#### [DATA TO EXAMINE]
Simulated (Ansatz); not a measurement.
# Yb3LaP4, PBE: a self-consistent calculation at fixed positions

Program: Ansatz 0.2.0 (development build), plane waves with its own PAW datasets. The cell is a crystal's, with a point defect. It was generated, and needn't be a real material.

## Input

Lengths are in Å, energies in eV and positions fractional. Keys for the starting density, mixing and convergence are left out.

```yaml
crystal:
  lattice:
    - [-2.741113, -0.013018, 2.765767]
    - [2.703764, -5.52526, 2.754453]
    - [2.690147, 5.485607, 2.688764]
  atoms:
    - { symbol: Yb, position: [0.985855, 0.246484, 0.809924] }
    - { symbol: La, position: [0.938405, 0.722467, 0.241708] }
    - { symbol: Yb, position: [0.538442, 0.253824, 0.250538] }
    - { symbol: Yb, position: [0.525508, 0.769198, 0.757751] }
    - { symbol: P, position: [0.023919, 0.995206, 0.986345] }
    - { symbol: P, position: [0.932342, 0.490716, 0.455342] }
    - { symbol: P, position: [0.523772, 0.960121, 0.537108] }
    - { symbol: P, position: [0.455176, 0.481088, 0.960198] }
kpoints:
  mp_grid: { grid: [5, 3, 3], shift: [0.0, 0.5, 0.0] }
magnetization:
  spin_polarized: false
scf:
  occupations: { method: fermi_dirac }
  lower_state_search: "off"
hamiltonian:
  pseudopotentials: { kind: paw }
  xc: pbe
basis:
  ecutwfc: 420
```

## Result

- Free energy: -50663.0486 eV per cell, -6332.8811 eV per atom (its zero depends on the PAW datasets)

#### [TASK ITEM]
The full listing above should be restated word for word.

#### [WORKED SOLUTION]
Simulated (Ansatz); not a measurement.
# Yb3LaP4, PBE: a self-consistent calculation at fixed positions

Program: Ansatz 0.2.0 (development build), plane waves with its own PAW datasets. The cell is a crystal's, with a point defect. It was generated, and needn't be a real material.

## Input

Lengths are in Å, energies in eV and positions fractional. Keys for the starting density, mixing and convergence are left out.

```yaml
crystal:
  lattice:
    - [-2.741113, -0.013018, 2.765767]
    - [2.703764, -5.52526, 2.754453]
    - [2.690147, 5.485607, 2.688764]
  atoms:
    - { symbol: Yb, position: [0.985855, 0.246484, 0.809924] }
    - { symbol: La, position: [0.938405, 0.722467, 0.241708] }
    - { symbol: Yb, position: [0.538442, 0.253824, 0.250538] }
    - { symbol: Yb, position: [0.525508, 0.769198, 0.757751] }
    - { symbol: P, position: [0.023919, 0.995206, 0.986345] }
    - { symbol: P, position: [0.932342, 0.490716, 0.455342] }
    - { symbol: P, position: [0.523772, 0.960121, 0.537108] }
    - { symbol: P, position: [0.455176, 0.481088, 0.960198] }
kpoints:
  mp_grid: { grid: [5, 3, 3], shift: [0.0, 0.5, 0.0] }
magnetization:
  spin_polarized: false
scf:
  occupations: { method: fermi_dirac }
  lower_state_search: "off"
hamiltonian:
  pseudopotentials: { kind: paw }
  xc: pbe
basis:
  ecutwfc: 420
```

## Result

- Free energy: -50663.0486 eV per cell, -6332.8811 eV per atom (its zero depends on the PAW datasets)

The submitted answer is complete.